## Provided information
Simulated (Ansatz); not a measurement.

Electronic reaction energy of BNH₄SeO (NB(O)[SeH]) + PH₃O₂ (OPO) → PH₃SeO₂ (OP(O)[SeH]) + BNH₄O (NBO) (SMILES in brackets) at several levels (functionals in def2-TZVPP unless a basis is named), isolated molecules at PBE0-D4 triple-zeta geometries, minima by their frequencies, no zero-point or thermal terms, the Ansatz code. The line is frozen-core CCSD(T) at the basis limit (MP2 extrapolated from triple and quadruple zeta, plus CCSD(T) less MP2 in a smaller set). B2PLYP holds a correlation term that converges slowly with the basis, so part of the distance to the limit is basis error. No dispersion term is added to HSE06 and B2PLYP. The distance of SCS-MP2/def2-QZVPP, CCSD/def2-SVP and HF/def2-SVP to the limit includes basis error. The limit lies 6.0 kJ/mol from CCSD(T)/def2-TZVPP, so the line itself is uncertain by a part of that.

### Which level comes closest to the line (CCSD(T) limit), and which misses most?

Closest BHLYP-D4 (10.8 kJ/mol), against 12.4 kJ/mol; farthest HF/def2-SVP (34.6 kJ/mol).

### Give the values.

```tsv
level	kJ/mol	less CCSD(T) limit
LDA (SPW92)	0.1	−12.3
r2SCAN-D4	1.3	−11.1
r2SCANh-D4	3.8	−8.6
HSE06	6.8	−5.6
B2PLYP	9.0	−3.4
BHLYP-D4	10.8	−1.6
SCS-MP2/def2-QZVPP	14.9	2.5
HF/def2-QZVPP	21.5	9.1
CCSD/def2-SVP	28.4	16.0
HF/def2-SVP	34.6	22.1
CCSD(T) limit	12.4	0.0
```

## Activity
Beginning at the top of the entries above, output each line exactly, and end with the line in which "### Which level" appears.

## Written solution
Simulated (Ansatz); not a measurement.

Electronic reaction energy of BNH₄SeO (NB(O)[SeH]) + PH₃O₂ (OPO) → PH₃SeO₂ (OP(O)[SeH]) + BNH₄O (NBO) (SMILES in brackets) at several levels (functionals in def2-TZVPP unless a basis is named), isolated molecules at PBE0-D4 triple-zeta geometries, minima by their frequencies, no zero-point or thermal terms, the Ansatz code. The line is frozen-core CCSD(T) at the basis limit (MP2 extrapolated from triple and quadruple zeta, plus CCSD(T) less MP2 in a smaller set). B2PLYP holds a correlation term that converges slowly with the basis, so part of the distance to the limit is basis error. No dispersion term is added to HSE06 and B2PLYP. The distance of SCS-MP2/def2-QZVPP, CCSD/def2-SVP and HF/def2-SVP to the limit includes basis error. The limit lies 6.0 kJ/mol from CCSD(T)/def2-TZVPP, so the line itself is uncertain by a part of that.

### Which level comes closest to the line (CCSD(T) limit), and which misses most?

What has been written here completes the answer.